• **Assignment**:
Please transcribe exactly, and only, the lines of the data below between the line holding "Problem. Give the" and the line holding "The pressure is its mean diagonal, 1.22 GPa.", inclusive.

• **Given information**:
_ _ _ _ _ _ _

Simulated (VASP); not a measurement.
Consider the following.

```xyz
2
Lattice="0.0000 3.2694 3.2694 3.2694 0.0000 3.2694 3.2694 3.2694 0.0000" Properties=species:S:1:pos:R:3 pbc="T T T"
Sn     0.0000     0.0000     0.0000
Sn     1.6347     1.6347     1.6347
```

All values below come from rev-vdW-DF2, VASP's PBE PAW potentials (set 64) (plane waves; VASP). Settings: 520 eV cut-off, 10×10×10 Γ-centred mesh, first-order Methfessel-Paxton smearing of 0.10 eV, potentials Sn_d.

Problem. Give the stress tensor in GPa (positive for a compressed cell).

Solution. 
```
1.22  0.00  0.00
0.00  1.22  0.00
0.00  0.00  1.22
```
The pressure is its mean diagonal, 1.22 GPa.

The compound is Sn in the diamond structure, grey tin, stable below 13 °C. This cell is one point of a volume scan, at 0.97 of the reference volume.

_ _ _ _ _ _ _

• **Problem solution**:
Problem. Give the stress tensor in GPa (positive for a compressed cell).

Solution. 
```
1.22  0.00  0.00
0.00  1.22  0.00
0.00  0.00  1.22
```
The pressure is its mean diagonal, 1.22 GPa.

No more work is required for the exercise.